Each line from the start of the records through the line containing "Question: What happens along the run?" is to be transcribed exactly, and no other line is to be included.

[[ EXCERPTED DATA, beginning ]]

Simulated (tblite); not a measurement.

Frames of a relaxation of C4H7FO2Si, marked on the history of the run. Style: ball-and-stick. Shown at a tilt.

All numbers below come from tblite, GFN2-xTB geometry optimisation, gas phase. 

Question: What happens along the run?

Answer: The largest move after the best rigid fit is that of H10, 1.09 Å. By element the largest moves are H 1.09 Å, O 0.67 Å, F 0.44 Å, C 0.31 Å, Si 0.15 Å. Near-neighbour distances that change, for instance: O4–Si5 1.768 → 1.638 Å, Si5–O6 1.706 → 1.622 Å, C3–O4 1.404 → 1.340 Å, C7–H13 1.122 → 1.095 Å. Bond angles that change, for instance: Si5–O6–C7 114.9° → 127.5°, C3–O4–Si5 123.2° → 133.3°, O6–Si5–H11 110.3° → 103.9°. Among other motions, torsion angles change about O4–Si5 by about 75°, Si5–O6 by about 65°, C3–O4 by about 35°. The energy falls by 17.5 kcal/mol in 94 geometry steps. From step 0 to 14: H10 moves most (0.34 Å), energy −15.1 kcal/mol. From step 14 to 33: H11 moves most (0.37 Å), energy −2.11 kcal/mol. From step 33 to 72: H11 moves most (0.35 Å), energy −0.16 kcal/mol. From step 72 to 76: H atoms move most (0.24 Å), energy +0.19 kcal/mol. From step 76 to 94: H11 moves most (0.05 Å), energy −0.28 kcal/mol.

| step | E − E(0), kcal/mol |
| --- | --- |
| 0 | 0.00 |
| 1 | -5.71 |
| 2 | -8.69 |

[[ EXCERPTED DATA, end ]]

→ **YOUR RESPONSE**:
Simulated (tblite); not a measurement.

Frames of a relaxation of C4H7FO2Si, marked on the history of the run. Style: ball-and-stick. Shown at a tilt.

All numbers below come from tblite, GFN2-xTB geometry optimisation, gas phase. 

Question: What happens along the run?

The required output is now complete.